··· Information provided

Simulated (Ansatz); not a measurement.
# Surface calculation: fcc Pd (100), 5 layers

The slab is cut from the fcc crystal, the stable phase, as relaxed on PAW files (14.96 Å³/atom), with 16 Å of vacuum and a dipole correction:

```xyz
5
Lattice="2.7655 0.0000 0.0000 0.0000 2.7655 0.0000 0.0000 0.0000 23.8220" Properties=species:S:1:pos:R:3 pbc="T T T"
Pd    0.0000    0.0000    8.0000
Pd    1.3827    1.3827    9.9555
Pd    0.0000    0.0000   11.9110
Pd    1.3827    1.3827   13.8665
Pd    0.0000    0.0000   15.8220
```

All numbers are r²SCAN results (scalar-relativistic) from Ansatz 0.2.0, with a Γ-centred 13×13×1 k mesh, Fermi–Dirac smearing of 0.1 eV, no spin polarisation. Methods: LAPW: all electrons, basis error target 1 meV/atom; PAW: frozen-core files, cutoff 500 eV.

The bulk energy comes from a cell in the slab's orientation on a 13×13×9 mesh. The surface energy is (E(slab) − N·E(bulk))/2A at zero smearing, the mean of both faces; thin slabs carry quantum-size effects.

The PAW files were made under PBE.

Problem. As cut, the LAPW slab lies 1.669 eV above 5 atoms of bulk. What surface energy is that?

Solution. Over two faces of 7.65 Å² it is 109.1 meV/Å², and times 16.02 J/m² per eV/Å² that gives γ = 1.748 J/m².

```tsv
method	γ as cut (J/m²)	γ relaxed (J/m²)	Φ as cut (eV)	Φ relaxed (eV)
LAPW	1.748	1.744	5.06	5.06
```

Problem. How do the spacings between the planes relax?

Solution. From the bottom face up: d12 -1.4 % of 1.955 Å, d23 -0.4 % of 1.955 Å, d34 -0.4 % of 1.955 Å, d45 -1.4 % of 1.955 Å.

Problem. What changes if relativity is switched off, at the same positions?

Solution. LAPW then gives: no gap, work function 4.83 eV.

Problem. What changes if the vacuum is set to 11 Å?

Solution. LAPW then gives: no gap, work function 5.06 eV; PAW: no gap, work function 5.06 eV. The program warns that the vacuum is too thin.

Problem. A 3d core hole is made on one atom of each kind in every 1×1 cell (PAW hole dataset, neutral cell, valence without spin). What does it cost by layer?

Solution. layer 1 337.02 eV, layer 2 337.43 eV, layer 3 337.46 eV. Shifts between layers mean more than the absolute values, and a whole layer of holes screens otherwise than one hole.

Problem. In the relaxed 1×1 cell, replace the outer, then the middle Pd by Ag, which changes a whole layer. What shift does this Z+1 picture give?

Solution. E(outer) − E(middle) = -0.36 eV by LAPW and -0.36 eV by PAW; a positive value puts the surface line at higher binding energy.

······

-- Work order --
As the answer, set down only the lines from the data above between the one holding "Problem. As cut, the" and the one holding "Problem. In the", inclusive, exactly as they read.

-- Result --
Problem. As cut, the LAPW slab lies 1.669 eV above 5 atoms of bulk. What surface energy is that?

Solution. Over two faces of 7.65 Å² it is 109.1 meV/Å², and times 16.02 J/m² per eV/Å² that gives γ = 1.748 J/m².

```tsv
method	γ as cut (J/m²)	γ relaxed (J/m²)	Φ as cut (eV)	Φ relaxed (eV)
LAPW	1.748	1.744	5.06	5.06
```

Problem. How do the spacings between the planes relax?

Solution. From the bottom face up: d12 -1.4 % of 1.955 Å, d23 -0.4 % of 1.955 Å, d34 -0.4 % of 1.955 Å, d45 -1.4 % of 1.955 Å.

Problem. What changes if relativity is switched off, at the same positions?

Solution. LAPW then gives: no gap, work function 4.83 eV.

Problem. What changes if the vacuum is set to 11 Å?

Solution. LAPW then gives: no gap, work function 5.06 eV; PAW: no gap, work function 5.06 eV. The program warns that the vacuum is too thin.

Problem. A 3d core hole is made on one atom of each kind in every 1×1 cell (PAW hole dataset, neutral cell, valence without spin). What does it cost by layer?

Solution. layer 1 337.02 eV, layer 2 337.43 eV, layer 3 337.46 eV. Shifts between layers mean more than the absolute values, and a whole layer of holes screens otherwise than one hole.

Problem. In the relaxed 1×1 cell, replace the outer, then the middle Pd by Ag, which changes a whole layer. What shift does this Z+1 picture give?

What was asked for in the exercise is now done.